> [Information provided]:
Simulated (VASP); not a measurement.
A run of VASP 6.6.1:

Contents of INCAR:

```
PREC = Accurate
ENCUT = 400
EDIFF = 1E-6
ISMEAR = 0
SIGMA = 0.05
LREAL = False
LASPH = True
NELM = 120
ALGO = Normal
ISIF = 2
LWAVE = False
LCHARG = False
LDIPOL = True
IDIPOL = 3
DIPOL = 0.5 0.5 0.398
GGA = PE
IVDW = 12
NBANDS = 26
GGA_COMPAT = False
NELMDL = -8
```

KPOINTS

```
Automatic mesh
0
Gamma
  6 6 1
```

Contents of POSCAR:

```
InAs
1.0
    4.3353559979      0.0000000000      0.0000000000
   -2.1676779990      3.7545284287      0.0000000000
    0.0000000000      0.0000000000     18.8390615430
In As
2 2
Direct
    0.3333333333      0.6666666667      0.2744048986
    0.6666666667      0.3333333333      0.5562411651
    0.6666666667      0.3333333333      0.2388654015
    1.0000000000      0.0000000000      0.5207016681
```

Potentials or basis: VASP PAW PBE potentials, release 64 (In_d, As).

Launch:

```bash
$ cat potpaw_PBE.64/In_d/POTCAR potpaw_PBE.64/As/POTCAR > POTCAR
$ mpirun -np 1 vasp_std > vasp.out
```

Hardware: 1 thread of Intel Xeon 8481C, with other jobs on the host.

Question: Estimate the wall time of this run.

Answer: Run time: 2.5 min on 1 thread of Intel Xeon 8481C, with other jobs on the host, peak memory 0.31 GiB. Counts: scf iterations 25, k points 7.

> [Action item]:
Your task is to retype the entries verbatim, starting with the line that holds "Hardware: 1 thread" and stopping after the line that holds "Question: Estimate the wall time of this run.".

> [Problem solution]:
Hardware: 1 thread of Intel Xeon 8481C, with other jobs on the host.

Question: Estimate the wall time of this run.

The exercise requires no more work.